> [GIVEN DATA]:
- - - - - - -
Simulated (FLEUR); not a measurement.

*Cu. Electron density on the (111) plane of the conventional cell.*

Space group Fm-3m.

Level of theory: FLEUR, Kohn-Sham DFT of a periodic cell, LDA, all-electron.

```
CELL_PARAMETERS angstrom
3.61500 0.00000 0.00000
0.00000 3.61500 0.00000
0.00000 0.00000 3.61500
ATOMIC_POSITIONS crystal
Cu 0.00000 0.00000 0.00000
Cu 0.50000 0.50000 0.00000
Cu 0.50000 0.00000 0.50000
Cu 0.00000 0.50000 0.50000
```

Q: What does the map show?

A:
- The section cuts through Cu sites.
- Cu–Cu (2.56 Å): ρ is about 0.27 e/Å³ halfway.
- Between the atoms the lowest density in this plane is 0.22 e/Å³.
- - - - - - -

In the entries above, one line contains "- The section cuts through Cu sites." and another contains "- Cu–Cu (2.56". Reproduce exactly those two lines and the lines between them, nothing else.

- The section cuts through Cu sites.
- Cu–Cu (2.56 Å): ρ is about 0.27 e/Å³ halfway.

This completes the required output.